- [DATA SHOWN]:
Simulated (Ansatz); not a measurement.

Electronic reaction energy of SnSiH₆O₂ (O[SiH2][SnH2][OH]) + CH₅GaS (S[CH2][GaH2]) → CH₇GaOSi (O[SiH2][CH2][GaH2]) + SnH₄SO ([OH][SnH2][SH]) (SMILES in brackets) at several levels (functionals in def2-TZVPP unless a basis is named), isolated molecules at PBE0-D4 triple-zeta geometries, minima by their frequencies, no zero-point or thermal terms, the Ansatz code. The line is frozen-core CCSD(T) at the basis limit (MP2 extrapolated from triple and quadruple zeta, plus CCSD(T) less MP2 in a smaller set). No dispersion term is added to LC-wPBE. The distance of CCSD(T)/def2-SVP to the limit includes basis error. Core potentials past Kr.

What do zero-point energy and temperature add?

- [WORK INSTRUCTION]: Exactly reproduce every line of the data above.

- [TASK ANSWER]:
Simulated (Ansatz); not a measurement.

Electronic reaction energy of SnSiH₆O₂ (O[SiH2][SnH2][OH]) + CH₅GaS (S[CH2][GaH2]) → CH₇GaOSi (O[SiH2][CH2][GaH2]) + SnH₄SO ([OH][SnH2][SH]) (SMILES in brackets) at several levels (functionals in def2-TZVPP unless a basis is named), isolated molecules at PBE0-D4 triple-zeta geometries, minima by their frequencies, no zero-point or thermal terms, the Ansatz code. The line is frozen-core CCSD(T) at the basis limit (MP2 extrapolated from triple and quadruple zeta, plus CCSD(T) less MP2 in a smaller set). No dispersion term is added to LC-wPBE. The distance of CCSD(T)/def2-SVP to the limit includes basis error. Core potentials past Kr.

What do zero-point energy and temperature add?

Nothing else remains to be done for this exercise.